■ Work instruction:
Please transcribe exactly, and only, the lines of the data below between the line holding "How sensitive is" and the line holding "Program: Ansatz 0.2.0.", inclusive.

______________________________

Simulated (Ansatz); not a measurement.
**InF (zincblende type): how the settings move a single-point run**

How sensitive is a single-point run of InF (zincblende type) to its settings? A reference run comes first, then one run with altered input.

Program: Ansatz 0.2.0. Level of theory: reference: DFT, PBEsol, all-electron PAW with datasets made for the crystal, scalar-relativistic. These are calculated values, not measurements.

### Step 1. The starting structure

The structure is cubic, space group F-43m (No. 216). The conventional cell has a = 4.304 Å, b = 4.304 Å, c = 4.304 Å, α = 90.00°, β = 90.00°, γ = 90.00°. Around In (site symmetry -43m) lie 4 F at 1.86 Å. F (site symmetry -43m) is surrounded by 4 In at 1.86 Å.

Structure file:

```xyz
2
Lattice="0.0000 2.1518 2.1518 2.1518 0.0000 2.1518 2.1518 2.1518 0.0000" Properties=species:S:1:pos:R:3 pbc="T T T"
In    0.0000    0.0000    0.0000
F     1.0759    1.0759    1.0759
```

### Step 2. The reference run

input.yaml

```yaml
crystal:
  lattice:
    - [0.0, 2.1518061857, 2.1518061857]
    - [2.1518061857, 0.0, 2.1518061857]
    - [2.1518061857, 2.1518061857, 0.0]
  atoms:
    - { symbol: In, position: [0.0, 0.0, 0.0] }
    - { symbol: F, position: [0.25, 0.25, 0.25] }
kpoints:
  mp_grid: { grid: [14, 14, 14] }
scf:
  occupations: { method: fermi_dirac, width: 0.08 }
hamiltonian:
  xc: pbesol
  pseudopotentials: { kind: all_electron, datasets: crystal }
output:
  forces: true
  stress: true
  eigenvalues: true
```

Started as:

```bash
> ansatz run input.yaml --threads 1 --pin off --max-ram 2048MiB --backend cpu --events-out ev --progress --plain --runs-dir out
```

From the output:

______________________________

■ Exercise response:
How sensitive is a single-point run of InF (zincblende type) to its settings? A reference run comes first, then one run with altered input.

Program: Ansatz 0.2.0. Level of theory: reference: DFT, PBEsol, all-electron PAW with datasets made for the crystal, scalar-relativistic. These are calculated values, not measurements.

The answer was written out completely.